> The data
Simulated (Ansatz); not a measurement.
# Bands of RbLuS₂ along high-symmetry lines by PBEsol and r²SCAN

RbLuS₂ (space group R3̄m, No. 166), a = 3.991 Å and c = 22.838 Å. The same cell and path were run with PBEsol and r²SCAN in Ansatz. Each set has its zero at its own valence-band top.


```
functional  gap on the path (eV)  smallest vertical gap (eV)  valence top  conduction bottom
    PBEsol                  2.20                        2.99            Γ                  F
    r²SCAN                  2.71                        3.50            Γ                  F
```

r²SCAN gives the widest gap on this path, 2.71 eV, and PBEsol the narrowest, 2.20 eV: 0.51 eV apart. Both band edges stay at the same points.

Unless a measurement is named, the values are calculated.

> Exercise
All entries should be given again precisely as they appear above.

> Task result
Simulated (Ansatz); not a measurement.
# Bands of RbLuS₂ along high-symmetry lines by PBEsol and r²SCAN

RbLuS₂ (space group R3̄m, No. 166), a = 3.991 Å and c = 22.838 Å. The same cell and path were run with PBEsol and r²SCAN in Ansatz. Each set has its zero at its own valence-band top.


```
functional  gap on the path (eV)  smallest vertical gap (eV)  valence top  conduction bottom
    PBEsol                  2.20                        2.99            Γ                  F
    r²SCAN                  2.71                        3.50            Γ                  F
```

r²SCAN gives the widest gap on this path, 2.71 eV, and PBEsol the narrowest, 2.20 eV: 0.51 eV apart. Both band edges stay at the same points.

Unless a measurement is named, the values are calculated.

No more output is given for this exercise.